▶ DATA EXTRACTS
- Opening Delimiter -

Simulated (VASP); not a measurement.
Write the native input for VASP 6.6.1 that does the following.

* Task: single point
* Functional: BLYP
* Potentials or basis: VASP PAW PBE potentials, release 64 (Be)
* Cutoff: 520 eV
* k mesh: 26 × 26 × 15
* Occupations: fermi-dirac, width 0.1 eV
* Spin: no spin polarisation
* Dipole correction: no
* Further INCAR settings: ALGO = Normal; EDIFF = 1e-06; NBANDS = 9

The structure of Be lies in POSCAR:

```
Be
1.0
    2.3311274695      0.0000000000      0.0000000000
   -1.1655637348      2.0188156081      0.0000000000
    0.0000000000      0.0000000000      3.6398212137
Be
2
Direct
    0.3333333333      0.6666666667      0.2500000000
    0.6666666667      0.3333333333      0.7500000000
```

- Closing Delimiter -

▶ WORK REQUEST
For this exercise, give every entry again exactly as it appears.

▶ TASK RESULT
Simulated (VASP); not a measurement.
Write the native input for VASP 6.6.1 that does the following.

* Task: single point
* Functional: BLYP
* Potentials or basis: VASP PAW PBE potentials, release 64 (Be)
* Cutoff: 520 eV
* k mesh: 26 × 26 × 15
* Occupations: fermi-dirac, width 0.1 eV
* Spin: no spin polarisation
* Dipole correction: no
* Further INCAR settings: ALGO = Normal; EDIFF = 1e-06; NBANDS = 9

The structure of Be lies in POSCAR:

```
Be
1.0
    2.3311274695      0.0000000000      0.0000000000
   -1.1655637348      2.0188156081      0.0000000000
    0.0000000000      0.0000000000      3.6398212137
Be
2
Direct
    0.3333333333      0.6666666667      0.2500000000
    0.6666666667      0.3333333333      0.7500000000
```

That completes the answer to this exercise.